Work request:
Start at the first line of the material. Repeat each line exactly through the one containing "- K₂CO₃ → 2 O(g) + 2 K + CO(g): ΔG°", then stop.

Provided information:
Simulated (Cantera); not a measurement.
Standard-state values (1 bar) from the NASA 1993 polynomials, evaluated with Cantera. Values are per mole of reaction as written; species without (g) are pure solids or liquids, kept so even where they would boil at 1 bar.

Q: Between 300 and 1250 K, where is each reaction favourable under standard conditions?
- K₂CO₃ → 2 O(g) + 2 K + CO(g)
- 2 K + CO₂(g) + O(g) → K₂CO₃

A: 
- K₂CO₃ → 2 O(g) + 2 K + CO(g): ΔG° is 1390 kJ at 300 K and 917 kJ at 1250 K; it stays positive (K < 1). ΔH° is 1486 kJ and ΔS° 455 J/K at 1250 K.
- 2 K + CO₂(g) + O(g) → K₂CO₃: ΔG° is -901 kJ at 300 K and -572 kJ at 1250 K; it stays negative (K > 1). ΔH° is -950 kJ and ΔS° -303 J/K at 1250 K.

Exercise output:
Simulated (Cantera); not a measurement.
Standard-state values (1 bar) from the NASA 1993 polynomials, evaluated with Cantera. Values are per mole of reaction as written; species without (g) are pure solids or liquids, kept so even where they would boil at 1 bar.

Q: Between 300 and 1250 K, where is each reaction favourable under standard conditions?
- K₂CO₃ → 2 O(g) + 2 K + CO(g)
- 2 K + CO₂(g) + O(g) → K₂CO₃

A: 
- K₂CO₃ → 2 O(g) + 2 K + CO(g): ΔG° is 1390 kJ at 300 K and 917 kJ at 1250 K; it stays positive (K < 1). ΔH° is 1486 kJ and ΔS° 455 J/K at 1250 K.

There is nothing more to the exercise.